Data supplied:
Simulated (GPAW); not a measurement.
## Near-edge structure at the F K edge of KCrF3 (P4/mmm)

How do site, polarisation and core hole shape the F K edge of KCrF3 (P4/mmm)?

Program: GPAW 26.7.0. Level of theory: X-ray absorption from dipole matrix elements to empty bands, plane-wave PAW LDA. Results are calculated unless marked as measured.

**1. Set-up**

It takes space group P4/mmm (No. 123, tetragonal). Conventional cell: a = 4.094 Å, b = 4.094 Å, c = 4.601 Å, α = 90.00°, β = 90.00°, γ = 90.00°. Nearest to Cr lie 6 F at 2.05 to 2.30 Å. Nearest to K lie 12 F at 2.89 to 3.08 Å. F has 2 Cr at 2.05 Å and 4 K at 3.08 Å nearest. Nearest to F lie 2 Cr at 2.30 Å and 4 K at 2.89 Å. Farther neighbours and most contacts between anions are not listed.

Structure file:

Required action: Considering only the material above, set down every line from the one with "## Near-edge structure" to the one with "It takes space", inclusive, exactly as written.

Exercise solution:
## Near-edge structure at the F K edge of KCrF3 (P4/mmm)

How do site, polarisation and core hole shape the F K edge of KCrF3 (P4/mmm)?

Program: GPAW 26.7.0. Level of theory: X-ray absorption from dipole matrix elements to empty bands, plane-wave PAW LDA. Results are calculated unless marked as measured.

**1. Set-up**

It takes space group P4/mmm (No. 123, tetragonal). Conventional cell: a = 4.094 Å, b = 4.094 Å, c = 4.601 Å, α = 90.00°, β = 90.00°, γ = 90.00°. Nearest to Cr lie 6 F at 2.05 to 2.30 Å. Nearest to K lie 12 F at 2.89 to 3.08 Å. F has 2 Cr at 2.05 Å and 4 K at 3.08 Å nearest. Nearest to F lie 2 Cr at 2.30 Å and 4 K at 2.89 Å. Farther neighbours and most contacts between anions are not listed.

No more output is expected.